Give the records again in full, exactly as they appear.

START Data

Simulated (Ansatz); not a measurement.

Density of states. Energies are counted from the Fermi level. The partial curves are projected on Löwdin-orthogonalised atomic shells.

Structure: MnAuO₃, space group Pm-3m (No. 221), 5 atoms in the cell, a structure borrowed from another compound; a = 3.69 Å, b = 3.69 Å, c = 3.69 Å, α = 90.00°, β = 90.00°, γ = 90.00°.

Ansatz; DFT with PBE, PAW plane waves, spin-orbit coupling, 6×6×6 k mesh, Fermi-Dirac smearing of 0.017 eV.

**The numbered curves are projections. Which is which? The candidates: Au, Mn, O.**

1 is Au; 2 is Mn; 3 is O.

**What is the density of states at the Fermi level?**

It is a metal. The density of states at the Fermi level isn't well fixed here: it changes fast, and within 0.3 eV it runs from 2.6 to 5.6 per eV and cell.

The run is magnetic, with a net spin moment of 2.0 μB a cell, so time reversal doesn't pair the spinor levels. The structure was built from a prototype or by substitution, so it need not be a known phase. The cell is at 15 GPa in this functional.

END Data

### Your response
Simulated (Ansatz); not a measurement.

Density of states. Energies are counted from the Fermi level. The partial curves are projected on Löwdin-orthogonalised atomic shells.

Structure: MnAuO₃, space group Pm-3m (No. 221), 5 atoms in the cell, a structure borrowed from another compound; a = 3.69 Å, b = 3.69 Å, c = 3.69 Å, α = 90.00°, β = 90.00°, γ = 90.00°.

Ansatz; DFT with PBE, PAW plane waves, spin-orbit coupling, 6×6×6 k mesh, Fermi-Dirac smearing of 0.017 eV.

**The numbered curves are projections. Which is which? The candidates: Au, Mn, O.**

1 is Au; 2 is Mn; 3 is O.

**What is the density of states at the Fermi level?**

It is a metal. The density of states at the Fermi level isn't well fixed here: it changes fast, and within 0.3 eV it runs from 2.6 to 5.6 per eV and cell.

The run is magnetic, with a net spin moment of 2.0 μB a cell, so time reversal doesn't pair the spinor levels. The structure was built from a prototype or by substitution, so it need not be a known phase. The cell is at 15 GPa in this functional.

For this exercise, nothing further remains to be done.